Brief
Please write out all of the entries exactly as they appear.

---------- Supplied records ----------
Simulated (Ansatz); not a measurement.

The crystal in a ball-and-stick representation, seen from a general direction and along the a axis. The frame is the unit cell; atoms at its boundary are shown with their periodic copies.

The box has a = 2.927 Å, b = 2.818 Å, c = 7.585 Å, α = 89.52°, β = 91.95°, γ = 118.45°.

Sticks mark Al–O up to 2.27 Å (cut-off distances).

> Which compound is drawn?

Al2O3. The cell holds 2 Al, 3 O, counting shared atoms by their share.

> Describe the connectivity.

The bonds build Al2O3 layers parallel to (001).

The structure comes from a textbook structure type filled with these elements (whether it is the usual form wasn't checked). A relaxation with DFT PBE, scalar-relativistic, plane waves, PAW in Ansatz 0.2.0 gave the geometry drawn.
----------

Result
Simulated (Ansatz); not a measurement.

The crystal in a ball-and-stick representation, seen from a general direction and along the a axis. The frame is the unit cell; atoms at its boundary are shown with their periodic copies.

The box has a = 2.927 Å, b = 2.818 Å, c = 7.585 Å, α = 89.52°, β = 91.95°, γ = 118.45°.

Sticks mark Al–O up to 2.27 Å (cut-off distances).

> Which compound is drawn?

Al2O3. The cell holds 2 Al, 3 O, counting shared atoms by their share.

> Describe the connectivity.

The bonds build Al2O3 layers parallel to (001).

The structure comes from a textbook structure type filled with these elements (whether it is the usual form wasn't checked). A relaxation with DFT PBE, scalar-relativistic, plane waves, PAW in Ansatz 0.2.0 gave the geometry drawn.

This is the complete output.